### GIVEN DATA
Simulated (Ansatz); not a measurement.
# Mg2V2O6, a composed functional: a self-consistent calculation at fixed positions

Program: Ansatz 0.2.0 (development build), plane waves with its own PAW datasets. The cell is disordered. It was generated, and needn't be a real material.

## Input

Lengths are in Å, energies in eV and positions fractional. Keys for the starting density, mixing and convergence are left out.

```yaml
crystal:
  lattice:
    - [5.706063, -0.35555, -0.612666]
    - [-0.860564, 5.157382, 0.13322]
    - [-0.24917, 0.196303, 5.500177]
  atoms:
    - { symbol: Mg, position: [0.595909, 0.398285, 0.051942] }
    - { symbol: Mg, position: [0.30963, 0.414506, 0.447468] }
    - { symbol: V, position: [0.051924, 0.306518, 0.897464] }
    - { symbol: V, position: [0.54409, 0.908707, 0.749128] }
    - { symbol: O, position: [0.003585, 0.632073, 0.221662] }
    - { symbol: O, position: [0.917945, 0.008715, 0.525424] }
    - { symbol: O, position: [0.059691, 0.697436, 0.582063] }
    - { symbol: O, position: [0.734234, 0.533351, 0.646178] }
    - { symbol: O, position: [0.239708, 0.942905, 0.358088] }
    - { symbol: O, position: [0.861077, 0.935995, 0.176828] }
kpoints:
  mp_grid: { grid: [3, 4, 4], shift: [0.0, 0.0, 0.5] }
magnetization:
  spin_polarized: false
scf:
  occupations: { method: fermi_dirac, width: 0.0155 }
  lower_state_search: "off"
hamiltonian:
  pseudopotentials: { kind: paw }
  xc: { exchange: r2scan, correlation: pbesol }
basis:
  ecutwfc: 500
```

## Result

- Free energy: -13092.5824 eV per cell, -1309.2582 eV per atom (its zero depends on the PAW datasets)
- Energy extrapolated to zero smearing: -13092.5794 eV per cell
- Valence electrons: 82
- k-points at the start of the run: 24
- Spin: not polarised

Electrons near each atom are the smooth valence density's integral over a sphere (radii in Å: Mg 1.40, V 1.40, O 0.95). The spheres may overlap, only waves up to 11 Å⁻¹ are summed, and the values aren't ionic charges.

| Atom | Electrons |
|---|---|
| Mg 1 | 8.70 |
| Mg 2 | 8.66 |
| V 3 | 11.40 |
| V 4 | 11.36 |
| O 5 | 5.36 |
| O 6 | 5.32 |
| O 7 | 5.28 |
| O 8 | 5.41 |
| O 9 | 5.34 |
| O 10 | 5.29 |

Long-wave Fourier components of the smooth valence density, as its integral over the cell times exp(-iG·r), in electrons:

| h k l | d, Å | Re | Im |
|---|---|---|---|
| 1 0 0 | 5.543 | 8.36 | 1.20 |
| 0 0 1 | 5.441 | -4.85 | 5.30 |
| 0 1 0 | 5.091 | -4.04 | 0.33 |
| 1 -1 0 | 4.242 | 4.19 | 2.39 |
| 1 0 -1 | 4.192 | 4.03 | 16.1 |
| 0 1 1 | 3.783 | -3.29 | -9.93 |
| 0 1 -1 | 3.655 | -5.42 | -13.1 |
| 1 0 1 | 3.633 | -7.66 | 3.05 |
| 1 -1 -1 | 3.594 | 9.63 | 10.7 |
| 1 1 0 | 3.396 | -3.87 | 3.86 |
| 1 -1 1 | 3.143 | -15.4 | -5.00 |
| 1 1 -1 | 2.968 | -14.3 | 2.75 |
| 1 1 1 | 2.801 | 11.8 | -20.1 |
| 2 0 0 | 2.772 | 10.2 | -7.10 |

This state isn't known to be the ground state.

### WORK ITEM
From the records above, reproduce exactly the lines from the one with "-15.4 | -5.00 |" to the one with "10.2 | -7.10 |", both included, and no others.

### RESULT
| 1 -1 1 | 3.143 | -15.4 | -5.00 |
| 1 1 -1 | 2.968 | -14.3 | 2.75 |
| 1 1 1 | 2.801 | 11.8 | -20.1 |
| 2 0 0 | 2.772 | 10.2 | -7.10 |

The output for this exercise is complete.